SUPPLIED RECORDS:
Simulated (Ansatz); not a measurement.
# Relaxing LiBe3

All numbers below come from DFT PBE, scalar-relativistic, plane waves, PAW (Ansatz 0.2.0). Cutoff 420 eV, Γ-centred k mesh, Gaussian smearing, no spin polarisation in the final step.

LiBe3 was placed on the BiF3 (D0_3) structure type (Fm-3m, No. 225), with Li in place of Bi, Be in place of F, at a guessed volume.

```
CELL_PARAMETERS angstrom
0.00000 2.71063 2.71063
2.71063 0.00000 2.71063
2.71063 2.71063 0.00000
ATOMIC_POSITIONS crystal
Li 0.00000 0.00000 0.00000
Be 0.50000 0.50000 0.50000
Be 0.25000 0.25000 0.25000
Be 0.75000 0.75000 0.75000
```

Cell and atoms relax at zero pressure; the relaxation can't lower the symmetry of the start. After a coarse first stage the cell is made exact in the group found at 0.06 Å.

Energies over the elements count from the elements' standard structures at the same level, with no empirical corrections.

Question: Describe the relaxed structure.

WORK ORDER:
Go through the records from the first line and copy each one exactly, ending after the line that contains "Energies over the". Give nothing else.

RESPONSE AREA:
Simulated (Ansatz); not a measurement.
# Relaxing LiBe3

All numbers below come from DFT PBE, scalar-relativistic, plane waves, PAW (Ansatz 0.2.0). Cutoff 420 eV, Γ-centred k mesh, Gaussian smearing, no spin polarisation in the final step.

LiBe3 was placed on the BiF3 (D0_3) structure type (Fm-3m, No. 225), with Li in place of Bi, Be in place of F, at a guessed volume.

```
CELL_PARAMETERS angstrom
0.00000 2.71063 2.71063
2.71063 0.00000 2.71063
2.71063 2.71063 0.00000
ATOMIC_POSITIONS crystal
Li 0.00000 0.00000 0.00000
Be 0.50000 0.50000 0.50000
Be 0.25000 0.25000 0.25000
Be 0.75000 0.75000 0.75000
```

Cell and atoms relax at zero pressure; the relaxation can't lower the symmetry of the start. After a coarse first stage the cell is made exact in the group found at 0.06 Å.

Energies over the elements count from the elements' standard structures at the same level, with no empirical corrections.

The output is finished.